▶ **Assignment**: Print every line below. Match each one exactly.

▶ **Entries provided**:
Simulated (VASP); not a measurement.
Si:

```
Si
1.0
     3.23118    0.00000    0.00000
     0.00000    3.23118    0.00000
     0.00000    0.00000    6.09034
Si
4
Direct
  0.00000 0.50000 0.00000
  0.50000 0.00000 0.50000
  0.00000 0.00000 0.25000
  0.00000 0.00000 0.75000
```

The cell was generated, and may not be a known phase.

▶ **Your response**:
Simulated (VASP); not a measurement.
Si:

```
Si
1.0
     3.23118    0.00000    0.00000
     0.00000    3.23118    0.00000
     0.00000    0.00000    6.09034
Si
4
Direct
  0.00000 0.50000 0.00000
  0.50000 0.00000 0.50000
  0.00000 0.00000 0.25000
  0.00000 0.00000 0.75000
```

The cell was generated, and may not be a known phase.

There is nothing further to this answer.